Work item ::
Your job is to transcribe the material exactly, every line included.

Supplied records ::
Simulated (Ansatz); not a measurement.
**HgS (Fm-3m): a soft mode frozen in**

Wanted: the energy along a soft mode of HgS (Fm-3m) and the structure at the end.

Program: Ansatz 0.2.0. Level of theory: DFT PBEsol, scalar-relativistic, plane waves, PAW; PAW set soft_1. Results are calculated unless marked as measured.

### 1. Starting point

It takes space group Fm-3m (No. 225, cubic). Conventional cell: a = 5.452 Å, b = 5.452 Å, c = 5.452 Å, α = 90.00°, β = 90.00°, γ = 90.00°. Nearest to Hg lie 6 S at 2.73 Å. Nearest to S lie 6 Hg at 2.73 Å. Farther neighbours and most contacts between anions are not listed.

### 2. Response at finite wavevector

Solution ::
Simulated (Ansatz); not a measurement.
**HgS (Fm-3m): a soft mode frozen in**

Wanted: the energy along a soft mode of HgS (Fm-3m) and the structure at the end.

Program: Ansatz 0.2.0. Level of theory: DFT PBEsol, scalar-relativistic, plane waves, PAW; PAW set soft_1. Results are calculated unless marked as measured.

### 1. Starting point

It takes space group Fm-3m (No. 225, cubic). Conventional cell: a = 5.452 Å, b = 5.452 Å, c = 5.452 Å, α = 90.00°, β = 90.00°, γ = 90.00°. Nearest to Hg lie 6 S at 2.73 Å. Nearest to S lie 6 Hg at 2.73 Å. Farther neighbours and most contacts between anions are not listed.

### 2. Response at finite wavevector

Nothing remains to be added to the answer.